AVAILABLE DATA
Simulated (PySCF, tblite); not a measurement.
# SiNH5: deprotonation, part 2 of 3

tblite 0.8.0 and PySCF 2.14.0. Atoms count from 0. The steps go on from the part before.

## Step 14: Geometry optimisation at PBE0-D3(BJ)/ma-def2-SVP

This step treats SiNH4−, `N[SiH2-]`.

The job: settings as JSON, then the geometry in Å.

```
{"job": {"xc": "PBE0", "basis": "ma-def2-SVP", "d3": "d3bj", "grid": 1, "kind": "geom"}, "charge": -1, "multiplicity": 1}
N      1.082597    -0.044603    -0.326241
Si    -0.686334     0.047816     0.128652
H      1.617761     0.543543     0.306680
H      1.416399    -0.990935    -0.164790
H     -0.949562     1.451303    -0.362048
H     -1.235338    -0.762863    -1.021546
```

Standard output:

WORK TASK
Print out the whole listing exactly as it appears.

WRITTEN SOLUTION
Simulated (PySCF, tblite); not a measurement.
# SiNH5: deprotonation, part 2 of 3

tblite 0.8.0 and PySCF 2.14.0. Atoms count from 0. The steps go on from the part before.

## Step 14: Geometry optimisation at PBE0-D3(BJ)/ma-def2-SVP

This step treats SiNH4−, `N[SiH2-]`.

The job: settings as JSON, then the geometry in Å.

```
{"job": {"xc": "PBE0", "basis": "ma-def2-SVP", "d3": "d3bj", "grid": 1, "kind": "geom"}, "charge": -1, "multiplicity": 1}
N      1.082597    -0.044603    -0.326241
Si    -0.686334     0.047816     0.128652
H      1.617761     0.543543     0.306680
H      1.416399    -0.990935    -0.164790
H     -0.949562     1.451303    -0.362048
H     -1.235338    -0.762863    -1.021546
```

Standard output:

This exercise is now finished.